The required output is the exact run of lines below that opens at the line with "Electrons near each" and closes at the line with "11.58 | 0.02 |".

## INPUT DATA
....
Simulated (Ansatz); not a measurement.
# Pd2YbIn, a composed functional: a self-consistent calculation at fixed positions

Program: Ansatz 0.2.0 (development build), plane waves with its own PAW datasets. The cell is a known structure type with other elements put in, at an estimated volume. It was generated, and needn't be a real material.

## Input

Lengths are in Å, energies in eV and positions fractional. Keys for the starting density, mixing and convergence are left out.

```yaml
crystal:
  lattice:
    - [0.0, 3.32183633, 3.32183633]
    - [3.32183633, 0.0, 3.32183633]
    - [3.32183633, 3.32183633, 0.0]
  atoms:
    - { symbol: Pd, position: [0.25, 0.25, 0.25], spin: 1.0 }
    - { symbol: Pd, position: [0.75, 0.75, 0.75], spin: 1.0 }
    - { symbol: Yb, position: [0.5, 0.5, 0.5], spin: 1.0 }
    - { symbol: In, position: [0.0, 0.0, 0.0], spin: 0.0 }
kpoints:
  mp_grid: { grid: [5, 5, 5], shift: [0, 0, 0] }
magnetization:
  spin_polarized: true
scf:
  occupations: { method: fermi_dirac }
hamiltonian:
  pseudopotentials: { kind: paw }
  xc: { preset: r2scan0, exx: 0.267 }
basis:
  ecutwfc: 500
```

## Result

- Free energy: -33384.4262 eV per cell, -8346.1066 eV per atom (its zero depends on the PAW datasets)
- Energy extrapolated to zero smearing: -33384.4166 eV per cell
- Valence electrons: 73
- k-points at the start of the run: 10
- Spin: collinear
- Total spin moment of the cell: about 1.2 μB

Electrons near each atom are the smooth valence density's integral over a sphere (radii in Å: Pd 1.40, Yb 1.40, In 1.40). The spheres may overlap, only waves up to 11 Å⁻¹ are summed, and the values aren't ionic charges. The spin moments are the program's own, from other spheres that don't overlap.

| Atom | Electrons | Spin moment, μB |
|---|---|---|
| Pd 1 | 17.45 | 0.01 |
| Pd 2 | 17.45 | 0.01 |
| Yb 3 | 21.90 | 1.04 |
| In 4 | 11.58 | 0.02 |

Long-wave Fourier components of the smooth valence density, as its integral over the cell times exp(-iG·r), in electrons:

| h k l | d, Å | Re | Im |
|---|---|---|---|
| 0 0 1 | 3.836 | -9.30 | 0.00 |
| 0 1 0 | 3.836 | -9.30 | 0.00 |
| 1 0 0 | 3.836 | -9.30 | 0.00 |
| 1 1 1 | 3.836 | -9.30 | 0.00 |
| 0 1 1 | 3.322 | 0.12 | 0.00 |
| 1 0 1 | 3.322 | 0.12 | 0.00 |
....

## YOUR SOLUTION
Electrons near each atom are the smooth valence density's integral over a sphere (radii in Å: Pd 1.40, Yb 1.40, In 1.40). The spheres may overlap, only waves up to 11 Å⁻¹ are summed, and the values aren't ionic charges. The spin moments are the program's own, from other spheres that don't overlap.

| Atom | Electrons | Spin moment, μB |
|---|---|---|
| Pd 1 | 17.45 | 0.01 |
| Pd 2 | 17.45 | 0.01 |
| Yb 3 | 21.90 | 1.04 |
| In 4 | 11.58 | 0.02 |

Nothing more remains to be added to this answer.